WORK ITEM.
Copy out the listing exactly.

++++ MATERIAL SHOWN

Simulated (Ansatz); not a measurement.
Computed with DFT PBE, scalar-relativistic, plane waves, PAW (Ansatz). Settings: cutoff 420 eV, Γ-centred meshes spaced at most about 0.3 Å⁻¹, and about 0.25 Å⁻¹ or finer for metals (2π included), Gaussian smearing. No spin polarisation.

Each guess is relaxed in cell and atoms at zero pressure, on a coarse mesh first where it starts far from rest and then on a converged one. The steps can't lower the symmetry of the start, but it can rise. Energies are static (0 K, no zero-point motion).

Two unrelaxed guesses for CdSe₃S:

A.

++++++++

REPLY.
Simulated (Ansatz); not a measurement.
Computed with DFT PBE, scalar-relativistic, plane waves, PAW (Ansatz). Settings: cutoff 420 eV, Γ-centred meshes spaced at most about 0.3 Å⁻¹, and about 0.25 Å⁻¹ or finer for metals (2π included), Gaussian smearing. No spin polarisation.

Each guess is relaxed in cell and atoms at zero pressure, on a coarse mesh first where it starts far from rest and then on a converged one. The steps can't lower the symmetry of the start, but it can rise. Energies are static (0 K, no zero-point motion).

Two unrelaxed guesses for CdSe₃S:

A.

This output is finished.